[Data records — start]

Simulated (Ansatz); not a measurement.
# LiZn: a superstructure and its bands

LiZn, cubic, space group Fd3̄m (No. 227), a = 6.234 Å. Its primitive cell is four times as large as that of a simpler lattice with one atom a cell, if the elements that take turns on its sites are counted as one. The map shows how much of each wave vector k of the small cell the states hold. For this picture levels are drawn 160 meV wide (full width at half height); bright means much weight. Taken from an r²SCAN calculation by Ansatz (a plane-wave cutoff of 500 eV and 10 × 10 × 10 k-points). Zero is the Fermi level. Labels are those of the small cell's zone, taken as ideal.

[Data records — finish]

### Work task
Repeat the records above with every character intact.

### Response area
Simulated (Ansatz); not a measurement.
# LiZn: a superstructure and its bands

LiZn, cubic, space group Fd3̄m (No. 227), a = 6.234 Å. Its primitive cell is four times as large as that of a simpler lattice with one atom a cell, if the elements that take turns on its sites are counted as one. The map shows how much of each wave vector k of the small cell the states hold. For this picture levels are drawn 160 meV wide (full width at half height); bright means much weight. Taken from an r²SCAN calculation by Ansatz (a plane-wave cutoff of 500 eV and 10 × 10 × 10 k-points). Zero is the Fermi level. Labels are those of the small cell's zone, taken as ideal.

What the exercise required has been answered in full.